» Excerpted data
◇ ◇ ◇ ◇ ◇

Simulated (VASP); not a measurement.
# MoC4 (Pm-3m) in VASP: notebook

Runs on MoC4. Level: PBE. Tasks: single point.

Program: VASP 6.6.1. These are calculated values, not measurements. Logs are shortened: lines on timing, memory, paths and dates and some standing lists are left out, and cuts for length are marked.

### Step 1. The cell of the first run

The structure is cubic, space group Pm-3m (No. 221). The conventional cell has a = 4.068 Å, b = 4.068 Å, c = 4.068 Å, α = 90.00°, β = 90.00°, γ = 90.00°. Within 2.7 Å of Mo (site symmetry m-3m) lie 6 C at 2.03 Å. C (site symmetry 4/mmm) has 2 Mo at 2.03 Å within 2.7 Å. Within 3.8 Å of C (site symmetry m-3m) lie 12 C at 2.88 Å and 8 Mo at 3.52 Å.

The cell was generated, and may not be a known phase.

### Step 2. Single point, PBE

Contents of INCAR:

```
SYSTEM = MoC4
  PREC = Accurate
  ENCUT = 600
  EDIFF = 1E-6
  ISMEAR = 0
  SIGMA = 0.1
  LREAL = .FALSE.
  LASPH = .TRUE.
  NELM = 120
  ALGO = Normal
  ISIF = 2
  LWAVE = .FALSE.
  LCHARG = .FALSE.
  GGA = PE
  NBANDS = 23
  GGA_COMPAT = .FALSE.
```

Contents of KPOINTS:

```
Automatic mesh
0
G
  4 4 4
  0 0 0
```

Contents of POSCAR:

◇ ◇ ◇ ◇ ◇

» Assigned task
Word for word, reproduce the lines of the listing from the first one through the line containing "### Step 1. The cell of the first run", and no more.

» Task answer
Simulated (VASP); not a measurement.
# MoC4 (Pm-3m) in VASP: notebook

Runs on MoC4. Level: PBE. Tasks: single point.

Program: VASP 6.6.1. These are calculated values, not measurements. Logs are shortened: lines on timing, memory, paths and dates and some standing lists are left out, and cuts for length are marked.

### Step 1. The cell of the first run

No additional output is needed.